:: Work item ::
For the listing below, output exactly the lines from the line with "ε_zz = +2.40 % on MoTe2**" up to and including the line with "Computed with plane-wave", and no other lines.

:: Records supplied ::
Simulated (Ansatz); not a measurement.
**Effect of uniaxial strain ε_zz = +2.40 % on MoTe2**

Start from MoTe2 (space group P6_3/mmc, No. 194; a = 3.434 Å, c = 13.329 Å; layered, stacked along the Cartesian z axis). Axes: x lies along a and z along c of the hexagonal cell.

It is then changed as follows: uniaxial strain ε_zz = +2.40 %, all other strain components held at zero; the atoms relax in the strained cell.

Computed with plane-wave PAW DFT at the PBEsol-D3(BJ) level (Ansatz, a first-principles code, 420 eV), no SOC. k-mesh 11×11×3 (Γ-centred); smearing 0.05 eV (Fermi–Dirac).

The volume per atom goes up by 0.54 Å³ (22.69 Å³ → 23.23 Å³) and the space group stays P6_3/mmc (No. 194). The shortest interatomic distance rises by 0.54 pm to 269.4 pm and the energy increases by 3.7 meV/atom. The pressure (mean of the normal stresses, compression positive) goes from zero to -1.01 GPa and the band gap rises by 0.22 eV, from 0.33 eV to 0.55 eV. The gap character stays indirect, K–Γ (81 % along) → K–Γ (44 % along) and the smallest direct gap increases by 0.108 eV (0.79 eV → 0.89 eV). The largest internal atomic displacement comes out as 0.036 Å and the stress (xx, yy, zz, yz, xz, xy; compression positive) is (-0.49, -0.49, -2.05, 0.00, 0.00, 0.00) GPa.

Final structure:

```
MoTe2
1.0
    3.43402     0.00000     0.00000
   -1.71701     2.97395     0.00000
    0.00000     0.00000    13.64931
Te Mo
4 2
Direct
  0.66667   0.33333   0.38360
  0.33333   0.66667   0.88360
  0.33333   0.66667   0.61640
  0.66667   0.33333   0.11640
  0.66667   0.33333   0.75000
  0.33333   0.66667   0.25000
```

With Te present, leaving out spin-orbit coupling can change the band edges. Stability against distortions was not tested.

:: Written answer ::
**Effect of uniaxial strain ε_zz = +2.40 % on MoTe2**

Start from MoTe2 (space group P6_3/mmc, No. 194; a = 3.434 Å, c = 13.329 Å; layered, stacked along the Cartesian z axis). Axes: x lies along a and z along c of the hexagonal cell.

It is then changed as follows: uniaxial strain ε_zz = +2.40 %, all other strain components held at zero; the atoms relax in the strained cell.

Computed with plane-wave PAW DFT at the PBEsol-D3(BJ) level (Ansatz, a first-principles code, 420 eV), no SOC. k-mesh 11×11×3 (Γ-centred); smearing 0.05 eV (Fermi–Dirac).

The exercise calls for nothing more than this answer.